→ Required action: Would you output all the data exactly as it stands?

→ Data to examine:
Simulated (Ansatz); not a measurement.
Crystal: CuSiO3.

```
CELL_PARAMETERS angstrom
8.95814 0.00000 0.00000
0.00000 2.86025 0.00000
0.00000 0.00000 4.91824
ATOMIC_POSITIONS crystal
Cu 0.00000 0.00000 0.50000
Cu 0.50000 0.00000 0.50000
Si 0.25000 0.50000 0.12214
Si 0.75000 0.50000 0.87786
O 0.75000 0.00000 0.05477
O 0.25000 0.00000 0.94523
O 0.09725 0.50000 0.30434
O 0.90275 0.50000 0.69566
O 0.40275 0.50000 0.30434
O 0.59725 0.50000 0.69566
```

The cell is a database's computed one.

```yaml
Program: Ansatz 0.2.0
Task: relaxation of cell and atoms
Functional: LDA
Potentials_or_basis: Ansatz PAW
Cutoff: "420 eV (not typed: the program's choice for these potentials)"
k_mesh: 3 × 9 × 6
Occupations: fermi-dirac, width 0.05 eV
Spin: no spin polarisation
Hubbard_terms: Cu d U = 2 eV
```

→ Task solution:
Simulated (Ansatz); not a measurement.
Crystal: CuSiO3.

```
CELL_PARAMETERS angstrom
8.95814 0.00000 0.00000
0.00000 2.86025 0.00000
0.00000 0.00000 4.91824
ATOMIC_POSITIONS crystal
Cu 0.00000 0.00000 0.50000
Cu 0.50000 0.00000 0.50000
Si 0.25000 0.50000 0.12214
Si 0.75000 0.50000 0.87786
O 0.75000 0.00000 0.05477
O 0.25000 0.00000 0.94523
O 0.09725 0.50000 0.30434
O 0.90275 0.50000 0.69566
O 0.40275 0.50000 0.30434
O 0.59725 0.50000 0.69566
```

The cell is a database's computed one.

```yaml
Program: Ansatz 0.2.0
Task: relaxation of cell and atoms
Functional: LDA
Potentials_or_basis: Ansatz PAW
Cutoff: "420 eV (not typed: the program's choice for these potentials)"
k_mesh: 3 × 9 × 6
Occupations: fermi-dirac, width 0.05 eV
Spin: no spin polarisation
Hubbard_terms: Cu d U = 2 eV
```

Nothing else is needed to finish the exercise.